§ **Data excerpts**
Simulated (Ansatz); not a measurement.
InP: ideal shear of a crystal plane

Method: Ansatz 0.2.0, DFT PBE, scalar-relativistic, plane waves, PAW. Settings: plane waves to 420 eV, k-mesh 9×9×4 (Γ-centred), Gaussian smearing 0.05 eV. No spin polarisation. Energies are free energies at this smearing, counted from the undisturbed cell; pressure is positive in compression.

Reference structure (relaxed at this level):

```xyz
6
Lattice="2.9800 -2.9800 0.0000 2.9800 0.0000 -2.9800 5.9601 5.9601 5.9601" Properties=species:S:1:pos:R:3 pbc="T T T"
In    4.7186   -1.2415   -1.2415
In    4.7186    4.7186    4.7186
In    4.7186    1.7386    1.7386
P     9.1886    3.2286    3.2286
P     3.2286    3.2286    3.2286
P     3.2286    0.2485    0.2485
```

§ **Work instruction**
Retype every record above exactly.

§ **Exercise output**
Simulated (Ansatz); not a measurement.
InP: ideal shear of a crystal plane

Method: Ansatz 0.2.0, DFT PBE, scalar-relativistic, plane waves, PAW. Settings: plane waves to 420 eV, k-mesh 9×9×4 (Γ-centred), Gaussian smearing 0.05 eV. No spin polarisation. Energies are free energies at this smearing, counted from the undisturbed cell; pressure is positive in compression.

Reference structure (relaxed at this level):

```xyz
6
Lattice="2.9800 -2.9800 0.0000 2.9800 0.0000 -2.9800 5.9601 5.9601 5.9601" Properties=species:S:1:pos:R:3 pbc="T T T"
In    4.7186   -1.2415   -1.2415
In    4.7186    4.7186    4.7186
In    4.7186    1.7386    1.7386
P     9.1886    3.2286    3.2286
P     3.2286    3.2286    3.2286
P     3.2286    0.2485    0.2485
```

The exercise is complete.